**REQUIRED ACTION**
Copy out the listing below, keeping every character as is.

BEGIN GIVEN RECORDS

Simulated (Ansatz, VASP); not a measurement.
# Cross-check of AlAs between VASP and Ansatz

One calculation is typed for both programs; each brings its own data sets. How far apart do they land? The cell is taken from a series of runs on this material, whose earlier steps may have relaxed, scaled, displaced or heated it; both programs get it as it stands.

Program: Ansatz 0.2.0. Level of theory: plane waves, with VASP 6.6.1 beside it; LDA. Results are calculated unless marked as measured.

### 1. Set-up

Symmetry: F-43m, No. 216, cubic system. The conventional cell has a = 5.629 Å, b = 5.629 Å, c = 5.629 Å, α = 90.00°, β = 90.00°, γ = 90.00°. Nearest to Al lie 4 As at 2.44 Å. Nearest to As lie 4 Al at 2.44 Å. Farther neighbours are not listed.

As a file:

END GIVEN RECORDS

**EXERCISE RESPONSE**
Simulated (Ansatz, VASP); not a measurement.
# Cross-check of AlAs between VASP and Ansatz

One calculation is typed for both programs; each brings its own data sets. How far apart do they land? The cell is taken from a series of runs on this material, whose earlier steps may have relaxed, scaled, displaced or heated it; both programs get it as it stands.

Program: Ansatz 0.2.0. Level of theory: plane waves, with VASP 6.6.1 beside it; LDA. Results are calculated unless marked as measured.

### 1. Set-up

Symmetry: F-43m, No. 216, cubic system. The conventional cell has a = 5.629 Å, b = 5.629 Å, c = 5.629 Å, α = 90.00°, β = 90.00°, γ = 90.00°. Nearest to Al lie 4 As at 2.44 Å. Nearest to As lie 4 Al at 2.44 Å. Farther neighbours are not listed.

As a file:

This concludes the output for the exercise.